-- DATA SHOWN follows --

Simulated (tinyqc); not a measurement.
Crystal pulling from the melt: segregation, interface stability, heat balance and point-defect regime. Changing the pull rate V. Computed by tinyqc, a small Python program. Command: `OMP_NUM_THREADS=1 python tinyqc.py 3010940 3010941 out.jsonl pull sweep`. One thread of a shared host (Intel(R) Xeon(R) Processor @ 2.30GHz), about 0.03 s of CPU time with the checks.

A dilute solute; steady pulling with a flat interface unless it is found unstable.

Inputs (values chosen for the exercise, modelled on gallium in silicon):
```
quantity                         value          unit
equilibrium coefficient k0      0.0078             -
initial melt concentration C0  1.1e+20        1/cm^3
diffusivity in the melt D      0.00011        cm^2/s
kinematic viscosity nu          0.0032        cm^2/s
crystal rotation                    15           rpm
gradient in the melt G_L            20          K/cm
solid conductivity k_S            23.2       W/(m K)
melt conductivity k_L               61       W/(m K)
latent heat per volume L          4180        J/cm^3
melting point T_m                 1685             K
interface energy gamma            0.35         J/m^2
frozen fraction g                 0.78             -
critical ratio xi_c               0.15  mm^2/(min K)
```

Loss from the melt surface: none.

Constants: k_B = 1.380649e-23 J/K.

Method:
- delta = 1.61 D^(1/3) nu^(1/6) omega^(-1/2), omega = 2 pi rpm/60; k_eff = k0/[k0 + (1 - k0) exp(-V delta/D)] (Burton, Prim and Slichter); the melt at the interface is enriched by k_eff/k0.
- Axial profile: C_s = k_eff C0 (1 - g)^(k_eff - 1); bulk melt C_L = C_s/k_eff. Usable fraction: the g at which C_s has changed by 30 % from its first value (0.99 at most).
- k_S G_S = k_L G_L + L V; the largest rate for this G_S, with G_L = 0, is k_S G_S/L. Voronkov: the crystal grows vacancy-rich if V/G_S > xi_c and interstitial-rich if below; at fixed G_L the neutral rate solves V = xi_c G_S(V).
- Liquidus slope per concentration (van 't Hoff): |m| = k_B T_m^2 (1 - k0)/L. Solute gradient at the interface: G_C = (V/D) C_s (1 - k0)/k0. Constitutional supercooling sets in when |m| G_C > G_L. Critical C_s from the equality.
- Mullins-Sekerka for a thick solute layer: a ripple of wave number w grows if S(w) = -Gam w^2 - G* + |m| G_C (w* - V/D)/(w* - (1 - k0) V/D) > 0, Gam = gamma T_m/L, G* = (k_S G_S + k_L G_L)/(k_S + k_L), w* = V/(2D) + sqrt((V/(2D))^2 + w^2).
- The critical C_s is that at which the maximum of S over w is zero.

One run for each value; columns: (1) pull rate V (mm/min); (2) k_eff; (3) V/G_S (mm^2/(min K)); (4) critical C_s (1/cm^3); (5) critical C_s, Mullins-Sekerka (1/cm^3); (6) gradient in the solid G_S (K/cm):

-- DATA SHOWN concluded --

**WORK TASK:** Output, please, only the lines running from the start of the entries through the line that contains "- Axial profile: C_s", including both of those lines.

**WRITTEN ANSWER:**
Simulated (tinyqc); not a measurement.
Crystal pulling from the melt: segregation, interface stability, heat balance and point-defect regime. Changing the pull rate V. Computed by tinyqc, a small Python program. Command: `OMP_NUM_THREADS=1 python tinyqc.py 3010940 3010941 out.jsonl pull sweep`. One thread of a shared host (Intel(R) Xeon(R) Processor @ 2.30GHz), about 0.03 s of CPU time with the checks.

A dilute solute; steady pulling with a flat interface unless it is found unstable.

Inputs (values chosen for the exercise, modelled on gallium in silicon):
```
quantity                         value          unit
equilibrium coefficient k0      0.0078             -
initial melt concentration C0  1.1e+20        1/cm^3
diffusivity in the melt D      0.00011        cm^2/s
kinematic viscosity nu          0.0032        cm^2/s
crystal rotation                    15           rpm
gradient in the melt G_L            20          K/cm
solid conductivity k_S            23.2       W/(m K)
melt conductivity k_L               61       W/(m K)
latent heat per volume L          4180        J/cm^3
melting point T_m                 1685             K
interface energy gamma            0.35         J/m^2
frozen fraction g                 0.78             -
critical ratio xi_c               0.15  mm^2/(min K)
```

Loss from the melt surface: none.

Constants: k_B = 1.380649e-23 J/K.

Method:
- delta = 1.61 D^(1/3) nu^(1/6) omega^(-1/2), omega = 2 pi rpm/60; k_eff = k0/[k0 + (1 - k0) exp(-V delta/D)] (Burton, Prim and Slichter); the melt at the interface is enriched by k_eff/k0.
- Axial profile: C_s = k_eff C0 (1 - g)^(k_eff - 1); bulk melt C_L = C_s/k_eff. Usable fraction: the g at which C_s has changed by 30 % from its first value (0.99 at most).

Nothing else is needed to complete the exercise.